BEGIN DATA PROVIDED

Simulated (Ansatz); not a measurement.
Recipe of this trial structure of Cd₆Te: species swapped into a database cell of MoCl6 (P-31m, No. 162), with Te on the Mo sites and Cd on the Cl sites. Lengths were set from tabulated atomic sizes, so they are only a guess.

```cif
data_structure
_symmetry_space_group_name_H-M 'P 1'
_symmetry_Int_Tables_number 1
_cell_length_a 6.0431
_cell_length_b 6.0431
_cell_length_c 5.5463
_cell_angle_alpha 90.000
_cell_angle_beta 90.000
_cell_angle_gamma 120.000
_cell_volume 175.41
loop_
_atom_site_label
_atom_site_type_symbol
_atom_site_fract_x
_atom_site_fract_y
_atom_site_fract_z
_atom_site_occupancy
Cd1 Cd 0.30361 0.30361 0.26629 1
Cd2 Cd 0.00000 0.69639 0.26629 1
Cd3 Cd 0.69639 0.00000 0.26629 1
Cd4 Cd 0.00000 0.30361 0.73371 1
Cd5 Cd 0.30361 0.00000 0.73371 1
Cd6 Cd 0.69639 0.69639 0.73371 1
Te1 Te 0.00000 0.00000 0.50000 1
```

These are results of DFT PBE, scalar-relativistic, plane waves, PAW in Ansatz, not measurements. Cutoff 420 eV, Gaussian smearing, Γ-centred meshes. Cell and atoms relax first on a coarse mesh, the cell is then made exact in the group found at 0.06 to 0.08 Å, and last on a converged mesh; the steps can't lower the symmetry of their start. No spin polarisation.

END DATA PROVIDED

§ WORK TASK
All of the material, restated exactly, is the expected result.

§ EXPECTED ANSWER
Simulated (Ansatz); not a measurement.
Recipe of this trial structure of Cd₆Te: species swapped into a database cell of MoCl6 (P-31m, No. 162), with Te on the Mo sites and Cd on the Cl sites. Lengths were set from tabulated atomic sizes, so they are only a guess.

```cif
data_structure
_symmetry_space_group_name_H-M 'P 1'
_symmetry_Int_Tables_number 1
_cell_length_a 6.0431
_cell_length_b 6.0431
_cell_length_c 5.5463
_cell_angle_alpha 90.000
_cell_angle_beta 90.000
_cell_angle_gamma 120.000
_cell_volume 175.41
loop_
_atom_site_label
_atom_site_type_symbol
_atom_site_fract_x
_atom_site_fract_y
_atom_site_fract_z
_atom_site_occupancy
Cd1 Cd 0.30361 0.30361 0.26629 1
Cd2 Cd 0.00000 0.69639 0.26629 1
Cd3 Cd 0.69639 0.00000 0.26629 1
Cd4 Cd 0.00000 0.30361 0.73371 1
Cd5 Cd 0.30361 0.00000 0.73371 1
Cd6 Cd 0.69639 0.69639 0.73371 1
Te1 Te 0.00000 0.00000 0.50000 1
```

These are results of DFT PBE, scalar-relativistic, plane waves, PAW in Ansatz, not measurements. Cutoff 420 eV, Gaussian smearing, Γ-centred meshes. Cell and atoms relax first on a coarse mesh, the cell is then made exact in the group found at 0.06 to 0.08 Å, and last on a converged mesh; the steps can't lower the symmetry of their start. No spin polarisation.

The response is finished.